#####
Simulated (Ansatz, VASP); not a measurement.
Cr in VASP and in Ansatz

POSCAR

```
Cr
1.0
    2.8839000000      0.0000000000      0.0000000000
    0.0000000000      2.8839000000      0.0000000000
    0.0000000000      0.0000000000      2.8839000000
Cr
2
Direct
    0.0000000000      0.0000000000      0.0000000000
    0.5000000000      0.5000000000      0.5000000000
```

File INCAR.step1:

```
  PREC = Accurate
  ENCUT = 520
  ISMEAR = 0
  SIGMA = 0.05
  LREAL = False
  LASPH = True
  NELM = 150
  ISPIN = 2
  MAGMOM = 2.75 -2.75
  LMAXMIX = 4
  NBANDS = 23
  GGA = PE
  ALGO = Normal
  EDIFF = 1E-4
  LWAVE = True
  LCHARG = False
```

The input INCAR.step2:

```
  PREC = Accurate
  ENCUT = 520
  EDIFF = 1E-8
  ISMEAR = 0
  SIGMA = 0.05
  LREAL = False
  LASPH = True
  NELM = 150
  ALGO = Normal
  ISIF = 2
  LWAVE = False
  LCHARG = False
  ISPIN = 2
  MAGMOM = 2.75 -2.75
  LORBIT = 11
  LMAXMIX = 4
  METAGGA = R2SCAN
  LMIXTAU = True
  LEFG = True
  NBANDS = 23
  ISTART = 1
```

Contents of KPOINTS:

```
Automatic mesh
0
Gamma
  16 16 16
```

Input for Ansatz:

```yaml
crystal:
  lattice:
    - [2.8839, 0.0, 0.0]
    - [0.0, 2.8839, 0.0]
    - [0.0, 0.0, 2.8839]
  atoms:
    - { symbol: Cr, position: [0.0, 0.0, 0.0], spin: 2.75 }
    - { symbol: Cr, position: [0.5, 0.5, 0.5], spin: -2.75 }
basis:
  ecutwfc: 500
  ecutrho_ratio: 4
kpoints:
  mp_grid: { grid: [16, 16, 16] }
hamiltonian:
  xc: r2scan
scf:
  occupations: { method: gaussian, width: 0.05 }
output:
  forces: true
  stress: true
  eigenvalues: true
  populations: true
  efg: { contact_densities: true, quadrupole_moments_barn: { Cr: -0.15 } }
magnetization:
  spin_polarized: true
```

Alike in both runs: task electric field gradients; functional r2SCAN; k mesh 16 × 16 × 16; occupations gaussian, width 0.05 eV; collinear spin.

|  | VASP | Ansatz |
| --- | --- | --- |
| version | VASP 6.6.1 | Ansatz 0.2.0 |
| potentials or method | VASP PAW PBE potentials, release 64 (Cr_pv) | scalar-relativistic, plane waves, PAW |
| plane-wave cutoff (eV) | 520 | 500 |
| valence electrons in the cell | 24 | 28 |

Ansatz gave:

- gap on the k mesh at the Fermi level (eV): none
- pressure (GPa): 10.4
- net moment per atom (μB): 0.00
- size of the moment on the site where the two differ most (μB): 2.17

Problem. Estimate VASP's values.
#####

REQUIRED ACTION: Everything from the first line of the records above to the line containing "- size of the", inclusive, should be repeated exactly; leave out the rest.

YOUR RESPONSE:
Simulated (Ansatz, VASP); not a measurement.
Cr in VASP and in Ansatz

POSCAR

```
Cr
1.0
    2.8839000000      0.0000000000      0.0000000000
    0.0000000000      2.8839000000      0.0000000000
    0.0000000000      0.0000000000      2.8839000000
Cr
2
Direct
    0.0000000000      0.0000000000      0.0000000000
    0.5000000000      0.5000000000      0.5000000000
```

File INCAR.step1:

```
  PREC = Accurate
  ENCUT = 520
  ISMEAR = 0
  SIGMA = 0.05
  LREAL = False
  LASPH = True
  NELM = 150
  ISPIN = 2
  MAGMOM = 2.75 -2.75
  LMAXMIX = 4
  NBANDS = 23
  GGA = PE
  ALGO = Normal
  EDIFF = 1E-4
  LWAVE = True
  LCHARG = False
```

The input INCAR.step2:

```
  PREC = Accurate
  ENCUT = 520
  EDIFF = 1E-8
  ISMEAR = 0
  SIGMA = 0.05
  LREAL = False
  LASPH = True
  NELM = 150
  ALGO = Normal
  ISIF = 2
  LWAVE = False
  LCHARG = False
  ISPIN = 2
  MAGMOM = 2.75 -2.75
  LORBIT = 11
  LMAXMIX = 4
  METAGGA = R2SCAN
  LMIXTAU = True
  LEFG = True
  NBANDS = 23
  ISTART = 1
```

Contents of KPOINTS:

```
Automatic mesh
0
Gamma
  16 16 16
```

Input for Ansatz:

```yaml
crystal:
  lattice:
    - [2.8839, 0.0, 0.0]
    - [0.0, 2.8839, 0.0]
    - [0.0, 0.0, 2.8839]
  atoms:
    - { symbol: Cr, position: [0.0, 0.0, 0.0], spin: 2.75 }
    - { symbol: Cr, position: [0.5, 0.5, 0.5], spin: -2.75 }
basis:
  ecutwfc: 500
  ecutrho_ratio: 4
kpoints:
  mp_grid: { grid: [16, 16, 16] }
hamiltonian:
  xc: r2scan
scf:
  occupations: { method: gaussian, width: 0.05 }
output:
  forces: true
  stress: true
  eigenvalues: true
  populations: true
  efg: { contact_densities: true, quadrupole_moments_barn: { Cr: -0.15 } }
magnetization:
  spin_polarized: true
```

Alike in both runs: task electric field gradients; functional r2SCAN; k mesh 16 × 16 × 16; occupations gaussian, width 0.05 eV; collinear spin.

|  | VASP | Ansatz |
| --- | --- | --- |
| version | VASP 6.6.1 | Ansatz 0.2.0 |
| potentials or method | VASP PAW PBE potentials, release 64 (Cr_pv) | scalar-relativistic, plane waves, PAW |
| plane-wave cutoff (eV) | 520 | 500 |
| valence electrons in the cell | 24 | 28 |

Ansatz gave:

- gap on the k mesh at the Fermi level (eV): none
- pressure (GPa): 10.4
- net moment per atom (μB): 0.00
- size of the moment on the site where the two differ most (μB): 2.17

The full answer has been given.